__Requirement__
After the line containing "- Spin: not polarised", write nothing more; before it, reproduce every line of the material below exactly, starting with the first.

:::

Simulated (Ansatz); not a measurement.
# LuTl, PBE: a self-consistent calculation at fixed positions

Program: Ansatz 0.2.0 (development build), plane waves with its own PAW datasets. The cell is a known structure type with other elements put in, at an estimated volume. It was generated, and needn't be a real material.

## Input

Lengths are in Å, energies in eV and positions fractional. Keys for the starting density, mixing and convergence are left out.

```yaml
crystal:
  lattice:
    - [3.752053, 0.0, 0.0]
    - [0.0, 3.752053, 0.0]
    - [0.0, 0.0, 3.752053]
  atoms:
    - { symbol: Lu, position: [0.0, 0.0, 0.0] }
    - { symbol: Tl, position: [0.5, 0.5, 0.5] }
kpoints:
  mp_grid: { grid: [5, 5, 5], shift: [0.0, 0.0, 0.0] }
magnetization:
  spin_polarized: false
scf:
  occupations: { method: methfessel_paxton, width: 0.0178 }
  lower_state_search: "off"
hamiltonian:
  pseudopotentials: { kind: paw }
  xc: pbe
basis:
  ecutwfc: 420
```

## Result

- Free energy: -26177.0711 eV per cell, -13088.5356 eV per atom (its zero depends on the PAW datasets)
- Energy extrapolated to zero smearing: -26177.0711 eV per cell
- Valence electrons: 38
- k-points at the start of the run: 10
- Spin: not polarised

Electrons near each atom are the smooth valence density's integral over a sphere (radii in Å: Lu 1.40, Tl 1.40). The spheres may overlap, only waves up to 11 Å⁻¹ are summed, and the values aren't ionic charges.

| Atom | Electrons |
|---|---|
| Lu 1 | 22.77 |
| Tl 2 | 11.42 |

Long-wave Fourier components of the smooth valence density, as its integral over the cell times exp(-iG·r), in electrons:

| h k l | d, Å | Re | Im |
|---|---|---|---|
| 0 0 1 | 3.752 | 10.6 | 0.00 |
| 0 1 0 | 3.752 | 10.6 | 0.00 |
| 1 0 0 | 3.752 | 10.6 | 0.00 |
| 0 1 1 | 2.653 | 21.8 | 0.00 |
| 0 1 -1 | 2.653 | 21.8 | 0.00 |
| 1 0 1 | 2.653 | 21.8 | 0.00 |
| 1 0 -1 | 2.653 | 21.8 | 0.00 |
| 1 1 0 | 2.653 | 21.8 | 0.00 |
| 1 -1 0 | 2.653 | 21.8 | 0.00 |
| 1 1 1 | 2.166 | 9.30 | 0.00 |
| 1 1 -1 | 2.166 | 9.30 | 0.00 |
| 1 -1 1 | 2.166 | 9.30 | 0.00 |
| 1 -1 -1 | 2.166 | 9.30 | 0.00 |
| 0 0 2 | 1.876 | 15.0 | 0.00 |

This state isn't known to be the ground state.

:::

__Result__
Simulated (Ansatz); not a measurement.
# LuTl, PBE: a self-consistent calculation at fixed positions

Program: Ansatz 0.2.0 (development build), plane waves with its own PAW datasets. The cell is a known structure type with other elements put in, at an estimated volume. It was generated, and needn't be a real material.

## Input

Lengths are in Å, energies in eV and positions fractional. Keys for the starting density, mixing and convergence are left out.

```yaml
crystal:
  lattice:
    - [3.752053, 0.0, 0.0]
    - [0.0, 3.752053, 0.0]
    - [0.0, 0.0, 3.752053]
  atoms:
    - { symbol: Lu, position: [0.0, 0.0, 0.0] }
    - { symbol: Tl, position: [0.5, 0.5, 0.5] }
kpoints:
  mp_grid: { grid: [5, 5, 5], shift: [0.0, 0.0, 0.0] }
magnetization:
  spin_polarized: false
scf:
  occupations: { method: methfessel_paxton, width: 0.0178 }
  lower_state_search: "off"
hamiltonian:
  pseudopotentials: { kind: paw }
  xc: pbe
basis:
  ecutwfc: 420
```

## Result

- Free energy: -26177.0711 eV per cell, -13088.5356 eV per atom (its zero depends on the PAW datasets)
- Energy extrapolated to zero smearing: -26177.0711 eV per cell
- Valence electrons: 38
- k-points at the start of the run: 10
- Spin: not polarised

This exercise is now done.